### Information given:
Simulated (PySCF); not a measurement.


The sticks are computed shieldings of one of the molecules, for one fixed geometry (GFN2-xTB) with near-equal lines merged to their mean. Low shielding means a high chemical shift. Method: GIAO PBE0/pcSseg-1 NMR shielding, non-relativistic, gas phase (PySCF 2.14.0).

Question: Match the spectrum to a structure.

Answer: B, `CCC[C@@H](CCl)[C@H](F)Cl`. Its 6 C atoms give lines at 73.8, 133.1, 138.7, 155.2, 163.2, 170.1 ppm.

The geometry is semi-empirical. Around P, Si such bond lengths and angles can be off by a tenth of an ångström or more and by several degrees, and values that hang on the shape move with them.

### Work task:
Beginning at the top of the data, please return every line until and including the line containing "163.2, 170.1 ppm.", copied exactly, and nothing past it.

### Answer section:
Simulated (PySCF); not a measurement.


The sticks are computed shieldings of one of the molecules, for one fixed geometry (GFN2-xTB) with near-equal lines merged to their mean. Low shielding means a high chemical shift. Method: GIAO PBE0/pcSseg-1 NMR shielding, non-relativistic, gas phase (PySCF 2.14.0).

Question: Match the spectrum to a structure.

Answer: B, `CCC[C@@H](CCl)[C@H](F)Cl`. Its 6 C atoms give lines at 73.8, 133.1, 138.7, 155.2, 163.2, 170.1 ppm.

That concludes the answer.